Provided records
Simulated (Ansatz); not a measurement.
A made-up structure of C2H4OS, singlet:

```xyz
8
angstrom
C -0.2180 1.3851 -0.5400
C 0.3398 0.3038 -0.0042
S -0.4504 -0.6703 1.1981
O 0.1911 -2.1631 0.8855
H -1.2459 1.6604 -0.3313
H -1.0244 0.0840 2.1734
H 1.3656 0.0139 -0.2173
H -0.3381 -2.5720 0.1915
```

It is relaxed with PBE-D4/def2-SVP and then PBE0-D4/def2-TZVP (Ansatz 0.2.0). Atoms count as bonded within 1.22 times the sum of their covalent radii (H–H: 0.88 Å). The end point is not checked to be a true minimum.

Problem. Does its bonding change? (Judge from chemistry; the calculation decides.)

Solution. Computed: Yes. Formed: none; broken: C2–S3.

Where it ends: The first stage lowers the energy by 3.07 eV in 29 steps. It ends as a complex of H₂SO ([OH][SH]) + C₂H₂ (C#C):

Exercise
When you reach the line holding "Problem. Does its" in the records above, begin reproducing exactly, stop after the line holding "Solution. Computed: Yes.", and output nothing else.

Answer section
Problem. Does its bonding change? (Judge from chemistry; the calculation decides.)

Solution. Computed: Yes. Formed: none; broken: C2–S3.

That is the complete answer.